═══ RECORDED DATA ═══

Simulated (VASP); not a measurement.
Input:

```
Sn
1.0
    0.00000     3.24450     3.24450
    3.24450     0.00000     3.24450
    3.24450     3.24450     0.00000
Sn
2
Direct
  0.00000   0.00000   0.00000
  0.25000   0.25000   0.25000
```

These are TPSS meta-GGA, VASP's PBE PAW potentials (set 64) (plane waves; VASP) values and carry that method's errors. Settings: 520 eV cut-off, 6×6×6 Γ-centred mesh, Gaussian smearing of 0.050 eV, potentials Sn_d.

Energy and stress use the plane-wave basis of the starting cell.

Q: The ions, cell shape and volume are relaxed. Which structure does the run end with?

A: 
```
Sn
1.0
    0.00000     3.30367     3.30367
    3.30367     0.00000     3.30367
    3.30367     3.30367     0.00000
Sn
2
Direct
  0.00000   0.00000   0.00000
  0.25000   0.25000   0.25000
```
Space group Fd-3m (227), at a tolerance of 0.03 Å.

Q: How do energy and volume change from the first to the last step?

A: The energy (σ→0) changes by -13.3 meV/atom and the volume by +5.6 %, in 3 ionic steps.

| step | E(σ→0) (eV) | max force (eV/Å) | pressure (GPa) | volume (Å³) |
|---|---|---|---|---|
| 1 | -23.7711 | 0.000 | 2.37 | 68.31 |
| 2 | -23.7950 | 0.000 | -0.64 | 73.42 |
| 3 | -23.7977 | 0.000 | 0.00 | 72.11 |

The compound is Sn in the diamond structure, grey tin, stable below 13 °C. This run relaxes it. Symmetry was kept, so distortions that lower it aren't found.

═══

Lines from the start of the entries through the one containing "Space group Fd-3m" are to be set down again exactly, both ends included.

Simulated (VASP); not a measurement.
Input:

```
Sn
1.0
    0.00000     3.24450     3.24450
    3.24450     0.00000     3.24450
    3.24450     3.24450     0.00000
Sn
2
Direct
  0.00000   0.00000   0.00000
  0.25000   0.25000   0.25000
```

These are TPSS meta-GGA, VASP's PBE PAW potentials (set 64) (plane waves; VASP) values and carry that method's errors. Settings: 520 eV cut-off, 6×6×6 Γ-centred mesh, Gaussian smearing of 0.050 eV, potentials Sn_d.

Energy and stress use the plane-wave basis of the starting cell.

Q: The ions, cell shape and volume are relaxed. Which structure does the run end with?

A: 
```
Sn
1.0
    0.00000     3.30367     3.30367
    3.30367     0.00000     3.30367
    3.30367     3.30367     0.00000
Sn
2
Direct
  0.00000   0.00000   0.00000
  0.25000   0.25000   0.25000
```
Space group Fd-3m (227), at a tolerance of 0.03 Å.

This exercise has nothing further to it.